> **ACTIVITY**
Output the complete listing exactly.

——————————

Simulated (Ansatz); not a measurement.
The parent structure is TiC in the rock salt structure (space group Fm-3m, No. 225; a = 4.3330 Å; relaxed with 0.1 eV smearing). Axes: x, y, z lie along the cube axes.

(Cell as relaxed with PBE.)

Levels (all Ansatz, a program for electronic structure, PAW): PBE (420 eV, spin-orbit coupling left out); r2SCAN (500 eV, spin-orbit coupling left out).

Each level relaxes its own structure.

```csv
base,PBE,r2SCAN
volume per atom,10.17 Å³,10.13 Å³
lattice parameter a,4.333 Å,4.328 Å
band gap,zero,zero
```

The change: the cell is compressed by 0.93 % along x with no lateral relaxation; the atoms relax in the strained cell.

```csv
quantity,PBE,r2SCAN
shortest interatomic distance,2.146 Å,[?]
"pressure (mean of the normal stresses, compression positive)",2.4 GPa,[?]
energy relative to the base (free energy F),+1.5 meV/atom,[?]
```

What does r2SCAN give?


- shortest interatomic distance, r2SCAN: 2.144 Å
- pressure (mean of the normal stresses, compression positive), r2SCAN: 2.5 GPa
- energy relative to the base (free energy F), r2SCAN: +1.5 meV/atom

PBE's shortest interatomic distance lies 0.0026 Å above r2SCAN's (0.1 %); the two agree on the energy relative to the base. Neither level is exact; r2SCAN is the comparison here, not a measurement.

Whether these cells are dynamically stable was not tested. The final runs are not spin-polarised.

——————————

> **PROBLEM SOLUTION**
Simulated (Ansatz); not a measurement.
The parent structure is TiC in the rock salt structure (space group Fm-3m, No. 225; a = 4.3330 Å; relaxed with 0.1 eV smearing). Axes: x, y, z lie along the cube axes.

(Cell as relaxed with PBE.)

Levels (all Ansatz, a program for electronic structure, PAW): PBE (420 eV, spin-orbit coupling left out); r2SCAN (500 eV, spin-orbit coupling left out).

Each level relaxes its own structure.

```csv
base,PBE,r2SCAN
volume per atom,10.17 Å³,10.13 Å³
lattice parameter a,4.333 Å,4.328 Å
band gap,zero,zero
```

The change: the cell is compressed by 0.93 % along x with no lateral relaxation; the atoms relax in the strained cell.

```csv
quantity,PBE,r2SCAN
shortest interatomic distance,2.146 Å,[?]
"pressure (mean of the normal stresses, compression positive)",2.4 GPa,[?]
energy relative to the base (free energy F),+1.5 meV/atom,[?]
```

What does r2SCAN give?


- shortest interatomic distance, r2SCAN: 2.144 Å
- pressure (mean of the normal stresses, compression positive), r2SCAN: 2.5 GPa
- energy relative to the base (free energy F), r2SCAN: +1.5 meV/atom

PBE's shortest interatomic distance lies 0.0026 Å above r2SCAN's (0.1 %); the two agree on the energy relative to the base. Neither level is exact; r2SCAN is the comparison here, not a measurement.

Whether these cells are dynamically stable was not tested. The final runs are not spin-polarised.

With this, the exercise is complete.